________

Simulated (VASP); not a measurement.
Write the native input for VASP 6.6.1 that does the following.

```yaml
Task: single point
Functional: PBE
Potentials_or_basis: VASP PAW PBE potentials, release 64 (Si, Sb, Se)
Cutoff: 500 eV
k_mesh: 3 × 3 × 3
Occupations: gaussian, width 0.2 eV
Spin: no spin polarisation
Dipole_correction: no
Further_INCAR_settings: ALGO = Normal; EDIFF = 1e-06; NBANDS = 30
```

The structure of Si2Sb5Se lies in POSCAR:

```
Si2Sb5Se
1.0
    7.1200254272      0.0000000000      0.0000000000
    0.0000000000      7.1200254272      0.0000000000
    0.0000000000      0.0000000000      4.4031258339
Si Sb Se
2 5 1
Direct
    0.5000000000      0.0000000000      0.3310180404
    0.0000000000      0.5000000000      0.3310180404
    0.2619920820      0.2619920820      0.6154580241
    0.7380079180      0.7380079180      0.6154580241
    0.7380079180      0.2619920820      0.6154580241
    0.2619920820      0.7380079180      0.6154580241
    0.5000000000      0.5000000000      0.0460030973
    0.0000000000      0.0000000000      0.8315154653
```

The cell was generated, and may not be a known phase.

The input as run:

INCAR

________

Could you retype all of the entries, leaving every character unchanged?

Simulated (VASP); not a measurement.
Write the native input for VASP 6.6.1 that does the following.

```yaml
Task: single point
Functional: PBE
Potentials_or_basis: VASP PAW PBE potentials, release 64 (Si, Sb, Se)
Cutoff: 500 eV
k_mesh: 3 × 3 × 3
Occupations: gaussian, width 0.2 eV
Spin: no spin polarisation
Dipole_correction: no
Further_INCAR_settings: ALGO = Normal; EDIFF = 1e-06; NBANDS = 30
```

The structure of Si2Sb5Se lies in POSCAR:

```
Si2Sb5Se
1.0
    7.1200254272      0.0000000000      0.0000000000
    0.0000000000      7.1200254272      0.0000000000
    0.0000000000      0.0000000000      4.4031258339
Si Sb Se
2 5 1
Direct
    0.5000000000      0.0000000000      0.3310180404
    0.0000000000      0.5000000000      0.3310180404
    0.2619920820      0.2619920820      0.6154580241
    0.7380079180      0.7380079180      0.6154580241
    0.7380079180      0.2619920820      0.6154580241
    0.2619920820      0.7380079180      0.6154580241
    0.5000000000      0.5000000000      0.0460030973
    0.0000000000      0.0000000000      0.8315154653
```

The cell was generated, and may not be a known phase.

The input as run:

INCAR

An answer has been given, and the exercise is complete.